> Input data
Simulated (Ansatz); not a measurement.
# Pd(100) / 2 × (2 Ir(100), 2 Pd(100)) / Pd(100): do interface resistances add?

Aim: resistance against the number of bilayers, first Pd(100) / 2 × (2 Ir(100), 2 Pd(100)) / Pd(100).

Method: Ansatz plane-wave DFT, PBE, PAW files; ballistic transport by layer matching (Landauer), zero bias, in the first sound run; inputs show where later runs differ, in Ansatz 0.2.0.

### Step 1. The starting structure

> Assigned task
Transcribe all of the records exactly.

> Response area
Simulated (Ansatz); not a measurement.
# Pd(100) / 2 × (2 Ir(100), 2 Pd(100)) / Pd(100): do interface resistances add?

Aim: resistance against the number of bilayers, first Pd(100) / 2 × (2 Ir(100), 2 Pd(100)) / Pd(100).

Method: Ansatz plane-wave DFT, PBE, PAW files; ballistic transport by layer matching (Landauer), zero bias, in the first sound run; inputs show where later runs differ, in Ansatz 0.2.0.

### Step 1. The starting structure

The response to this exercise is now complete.